Exercise —
From the first line through the line containing "The layer is", transcribe the records exactly and include no other lines.

* * * * * * * * *
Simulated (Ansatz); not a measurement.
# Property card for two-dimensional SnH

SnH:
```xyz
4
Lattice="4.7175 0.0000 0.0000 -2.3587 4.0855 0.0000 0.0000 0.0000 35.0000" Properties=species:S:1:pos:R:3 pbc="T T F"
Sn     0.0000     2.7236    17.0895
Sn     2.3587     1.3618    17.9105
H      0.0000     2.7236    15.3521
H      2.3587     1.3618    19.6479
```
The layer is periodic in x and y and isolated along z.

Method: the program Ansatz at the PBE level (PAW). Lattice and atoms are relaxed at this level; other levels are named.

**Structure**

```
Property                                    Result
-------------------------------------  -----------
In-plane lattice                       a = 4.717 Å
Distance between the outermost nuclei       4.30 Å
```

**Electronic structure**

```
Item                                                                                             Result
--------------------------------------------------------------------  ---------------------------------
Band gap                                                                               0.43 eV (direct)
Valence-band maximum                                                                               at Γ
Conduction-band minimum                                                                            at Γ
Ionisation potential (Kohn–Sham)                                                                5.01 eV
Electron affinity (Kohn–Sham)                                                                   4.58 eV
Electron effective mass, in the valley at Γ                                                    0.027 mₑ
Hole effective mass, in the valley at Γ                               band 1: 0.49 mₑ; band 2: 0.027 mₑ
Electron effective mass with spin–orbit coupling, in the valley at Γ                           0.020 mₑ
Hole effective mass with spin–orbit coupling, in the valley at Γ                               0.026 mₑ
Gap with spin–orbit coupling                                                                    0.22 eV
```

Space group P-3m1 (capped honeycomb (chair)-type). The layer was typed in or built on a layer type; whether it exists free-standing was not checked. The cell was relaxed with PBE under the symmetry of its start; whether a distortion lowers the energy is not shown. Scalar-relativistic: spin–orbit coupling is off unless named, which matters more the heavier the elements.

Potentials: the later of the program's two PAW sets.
* * * * * * * * *

Exercise output —
Simulated (Ansatz); not a measurement.
# Property card for two-dimensional SnH

SnH:
```xyz
4
Lattice="4.7175 0.0000 0.0000 -2.3587 4.0855 0.0000 0.0000 0.0000 35.0000" Properties=species:S:1:pos:R:3 pbc="T T F"
Sn     0.0000     2.7236    17.0895
Sn     2.3587     1.3618    17.9105
H      0.0000     2.7236    15.3521
H      2.3587     1.3618    19.6479
```
The layer is periodic in x and y and isolated along z.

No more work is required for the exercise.